Activity:
Output the full listing that appears below, exactly as it is presented.

Data for analysis:
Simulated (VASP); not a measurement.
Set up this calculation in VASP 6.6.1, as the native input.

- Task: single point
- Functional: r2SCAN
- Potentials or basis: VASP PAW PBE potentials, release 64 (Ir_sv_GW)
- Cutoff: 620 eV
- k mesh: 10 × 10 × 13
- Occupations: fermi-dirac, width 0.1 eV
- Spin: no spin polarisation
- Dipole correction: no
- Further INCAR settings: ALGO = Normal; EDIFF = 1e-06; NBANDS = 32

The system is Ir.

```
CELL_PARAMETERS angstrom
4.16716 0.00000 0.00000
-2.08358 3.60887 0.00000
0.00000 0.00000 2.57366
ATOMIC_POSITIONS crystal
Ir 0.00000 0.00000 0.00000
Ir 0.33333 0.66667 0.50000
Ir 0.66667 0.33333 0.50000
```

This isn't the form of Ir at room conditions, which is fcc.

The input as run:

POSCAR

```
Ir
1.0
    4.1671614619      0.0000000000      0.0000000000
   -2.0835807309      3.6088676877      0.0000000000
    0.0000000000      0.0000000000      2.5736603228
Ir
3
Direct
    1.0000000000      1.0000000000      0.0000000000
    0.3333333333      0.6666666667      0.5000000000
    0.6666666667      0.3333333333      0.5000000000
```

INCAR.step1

Problem solution:
Simulated (VASP); not a measurement.
Set up this calculation in VASP 6.6.1, as the native input.

- Task: single point
- Functional: r2SCAN
- Potentials or basis: VASP PAW PBE potentials, release 64 (Ir_sv_GW)
- Cutoff: 620 eV
- k mesh: 10 × 10 × 13
- Occupations: fermi-dirac, width 0.1 eV
- Spin: no spin polarisation
- Dipole correction: no
- Further INCAR settings: ALGO = Normal; EDIFF = 1e-06; NBANDS = 32

The system is Ir.

```
CELL_PARAMETERS angstrom
4.16716 0.00000 0.00000
-2.08358 3.60887 0.00000
0.00000 0.00000 2.57366
ATOMIC_POSITIONS crystal
Ir 0.00000 0.00000 0.00000
Ir 0.33333 0.66667 0.50000
Ir 0.66667 0.33333 0.50000
```

This isn't the form of Ir at room conditions, which is fcc.

The input as run:

POSCAR

```
Ir
1.0
    4.1671614619      0.0000000000      0.0000000000
   -2.0835807309      3.6088676877      0.0000000000
    0.0000000000      0.0000000000      2.5736603228
Ir
3
Direct
    1.0000000000      1.0000000000      0.0000000000
    0.3333333333      0.6666666667      0.5000000000
    0.6666666667      0.3333333333      0.5000000000
```

INCAR.step1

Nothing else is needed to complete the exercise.